TASK ITEM: Repeat the records. Keep every word and mark exactly as it is.

PROVIDED RECORDS:

******

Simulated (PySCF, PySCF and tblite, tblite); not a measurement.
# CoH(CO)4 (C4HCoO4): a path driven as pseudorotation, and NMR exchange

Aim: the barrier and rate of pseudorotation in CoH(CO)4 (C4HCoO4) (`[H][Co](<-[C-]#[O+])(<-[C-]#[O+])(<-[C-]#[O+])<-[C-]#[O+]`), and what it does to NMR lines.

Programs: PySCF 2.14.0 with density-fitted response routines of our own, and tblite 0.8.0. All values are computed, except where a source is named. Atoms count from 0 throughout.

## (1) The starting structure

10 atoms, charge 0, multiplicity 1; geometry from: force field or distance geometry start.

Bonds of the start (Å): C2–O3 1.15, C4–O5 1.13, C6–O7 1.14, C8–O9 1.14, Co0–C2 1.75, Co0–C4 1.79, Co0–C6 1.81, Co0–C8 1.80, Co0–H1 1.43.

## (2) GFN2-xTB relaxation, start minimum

******

TASK SOLUTION:
Simulated (PySCF, PySCF and tblite, tblite); not a measurement.
# CoH(CO)4 (C4HCoO4): a path driven as pseudorotation, and NMR exchange

Aim: the barrier and rate of pseudorotation in CoH(CO)4 (C4HCoO4) (`[H][Co](<-[C-]#[O+])(<-[C-]#[O+])(<-[C-]#[O+])<-[C-]#[O+]`), and what it does to NMR lines.

Programs: PySCF 2.14.0 with density-fitted response routines of our own, and tblite 0.8.0. All values are computed, except where a source is named. Atoms count from 0 throughout.

## (1) The starting structure

10 atoms, charge 0, multiplicity 1; geometry from: force field or distance geometry start.

Bonds of the start (Å): C2–O3 1.15, C4–O5 1.13, C6–O7 1.14, C8–O9 1.14, Co0–C2 1.75, Co0–C4 1.79, Co0–C6 1.81, Co0–C8 1.80, Co0–H1 1.43.

## (2) GFN2-xTB relaxation, start minimum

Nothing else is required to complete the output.